Work request: Reproduce each of the entries that follow, exactly.

Record excerpts:
= = =

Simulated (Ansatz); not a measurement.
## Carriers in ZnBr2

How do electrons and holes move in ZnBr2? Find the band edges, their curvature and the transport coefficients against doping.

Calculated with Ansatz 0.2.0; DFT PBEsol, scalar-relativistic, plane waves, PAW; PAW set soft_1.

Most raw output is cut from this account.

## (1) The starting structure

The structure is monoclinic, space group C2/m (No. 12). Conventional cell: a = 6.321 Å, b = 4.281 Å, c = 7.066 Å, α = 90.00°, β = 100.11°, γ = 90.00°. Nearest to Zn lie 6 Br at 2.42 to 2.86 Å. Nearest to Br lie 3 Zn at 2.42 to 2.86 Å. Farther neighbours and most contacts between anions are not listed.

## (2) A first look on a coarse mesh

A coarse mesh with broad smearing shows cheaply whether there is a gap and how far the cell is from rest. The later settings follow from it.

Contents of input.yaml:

= = =

Your response:
Simulated (Ansatz); not a measurement.
## Carriers in ZnBr2

How do electrons and holes move in ZnBr2? Find the band edges, their curvature and the transport coefficients against doping.

Calculated with Ansatz 0.2.0; DFT PBEsol, scalar-relativistic, plane waves, PAW; PAW set soft_1.

Most raw output is cut from this account.

## (1) The starting structure

The structure is monoclinic, space group C2/m (No. 12). Conventional cell: a = 6.321 Å, b = 4.281 Å, c = 7.066 Å, α = 90.00°, β = 100.11°, γ = 90.00°. Nearest to Zn lie 6 Br at 2.42 to 2.86 Å. Nearest to Br lie 3 Zn at 2.42 to 2.86 Å. Farther neighbours and most contacts between anions are not listed.

## (2) A first look on a coarse mesh

A coarse mesh with broad smearing shows cheaply whether there is a gap and how far the cell is from rest. The later settings follow from it.

Contents of input.yaml:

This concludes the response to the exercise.